------ Supplied entries

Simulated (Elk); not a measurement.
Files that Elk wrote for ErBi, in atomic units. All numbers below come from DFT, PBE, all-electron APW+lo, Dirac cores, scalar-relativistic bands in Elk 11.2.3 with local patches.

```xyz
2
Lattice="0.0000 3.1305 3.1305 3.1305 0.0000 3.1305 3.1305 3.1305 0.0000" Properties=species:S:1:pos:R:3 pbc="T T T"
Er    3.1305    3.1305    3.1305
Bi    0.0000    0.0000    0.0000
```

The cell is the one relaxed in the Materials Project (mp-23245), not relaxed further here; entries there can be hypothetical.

------------

§ **Exercise**: What is needed is each line of the data, printed exactly.

§ **Exercise response**:
Simulated (Elk); not a measurement.
Files that Elk wrote for ErBi, in atomic units. All numbers below come from DFT, PBE, all-electron APW+lo, Dirac cores, scalar-relativistic bands in Elk 11.2.3 with local patches.

```xyz
2
Lattice="0.0000 3.1305 3.1305 3.1305 0.0000 3.1305 3.1305 3.1305 0.0000" Properties=species:S:1:pos:R:3 pbc="T T T"
Er    3.1305    3.1305    3.1305
Bi    0.0000    0.0000    0.0000
```

The cell is the one relaxed in the Materials Project (mp-23245), not relaxed further here; entries there can be hypothetical.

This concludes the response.